ACTIVITY =
In the listing below, the lines from the first through the one with "# Li₁₆Nb₂N₈O: ion backscattering" are to be copied word for word.

GIVEN RECORDS =
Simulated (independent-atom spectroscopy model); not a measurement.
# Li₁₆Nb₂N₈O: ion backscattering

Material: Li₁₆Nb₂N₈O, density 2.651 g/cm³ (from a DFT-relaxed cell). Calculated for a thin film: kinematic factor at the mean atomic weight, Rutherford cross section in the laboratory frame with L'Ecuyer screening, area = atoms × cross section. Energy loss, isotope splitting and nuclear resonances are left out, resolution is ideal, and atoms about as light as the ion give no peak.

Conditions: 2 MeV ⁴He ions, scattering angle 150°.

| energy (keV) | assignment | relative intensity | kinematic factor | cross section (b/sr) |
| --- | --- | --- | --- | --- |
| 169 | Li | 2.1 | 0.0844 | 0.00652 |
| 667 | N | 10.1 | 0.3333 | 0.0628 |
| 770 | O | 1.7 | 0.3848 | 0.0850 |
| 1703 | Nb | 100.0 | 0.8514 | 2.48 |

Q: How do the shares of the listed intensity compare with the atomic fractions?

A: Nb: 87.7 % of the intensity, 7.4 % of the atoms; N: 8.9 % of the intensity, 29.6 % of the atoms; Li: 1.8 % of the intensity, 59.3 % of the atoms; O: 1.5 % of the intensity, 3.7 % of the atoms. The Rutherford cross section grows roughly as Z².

EXERCISE OUTPUT =
Simulated (independent-atom spectroscopy model); not a measurement.
# Li₁₆Nb₂N₈O: ion backscattering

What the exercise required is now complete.